.....

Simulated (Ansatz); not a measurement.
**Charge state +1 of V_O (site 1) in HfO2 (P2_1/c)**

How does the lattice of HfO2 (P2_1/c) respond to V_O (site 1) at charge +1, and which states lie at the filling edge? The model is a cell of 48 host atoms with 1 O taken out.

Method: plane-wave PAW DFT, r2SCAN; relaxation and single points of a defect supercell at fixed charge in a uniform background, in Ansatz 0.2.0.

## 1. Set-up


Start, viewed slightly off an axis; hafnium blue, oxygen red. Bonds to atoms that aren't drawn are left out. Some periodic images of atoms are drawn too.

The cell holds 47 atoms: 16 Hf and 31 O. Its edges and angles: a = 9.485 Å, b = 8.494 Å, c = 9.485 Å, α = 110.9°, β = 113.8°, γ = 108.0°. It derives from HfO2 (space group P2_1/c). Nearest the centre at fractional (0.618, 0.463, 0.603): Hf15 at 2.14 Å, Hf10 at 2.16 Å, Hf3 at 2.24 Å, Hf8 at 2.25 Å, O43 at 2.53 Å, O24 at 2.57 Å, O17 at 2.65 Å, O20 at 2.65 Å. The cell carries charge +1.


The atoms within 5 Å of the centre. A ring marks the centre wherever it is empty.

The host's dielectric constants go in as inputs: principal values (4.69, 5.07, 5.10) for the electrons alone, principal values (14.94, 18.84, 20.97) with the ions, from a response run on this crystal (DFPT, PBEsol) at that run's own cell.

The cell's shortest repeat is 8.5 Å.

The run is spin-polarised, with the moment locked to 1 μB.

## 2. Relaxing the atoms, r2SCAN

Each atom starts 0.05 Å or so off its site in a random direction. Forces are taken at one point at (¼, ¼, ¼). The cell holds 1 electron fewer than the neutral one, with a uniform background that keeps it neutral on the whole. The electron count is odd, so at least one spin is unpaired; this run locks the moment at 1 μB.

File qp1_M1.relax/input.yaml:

.....

▶ Work task:
Only the lines above starting at the one containing "The atoms within" and ending at the one containing "Each atom starts", both included, are to be returned, exactly as they read.

▶ Response:
The atoms within 5 Å of the centre. A ring marks the centre wherever it is empty.

The host's dielectric constants go in as inputs: principal values (4.69, 5.07, 5.10) for the electrons alone, principal values (14.94, 18.84, 20.97) with the ions, from a response run on this crystal (DFPT, PBEsol) at that run's own cell.

The cell's shortest repeat is 8.5 Å.

The run is spin-polarised, with the moment locked to 1 μB.

## 2. Relaxing the atoms, r2SCAN

Each atom starts 0.05 Å or so off its site in a random direction. Forces are taken at one point at (¼, ¼, ¼). The cell holds 1 electron fewer than the neutral one, with a uniform background that keeps it neutral on the whole. The electron count is odd, so at least one spin is unpaired; this run locks the moment at 1 μB.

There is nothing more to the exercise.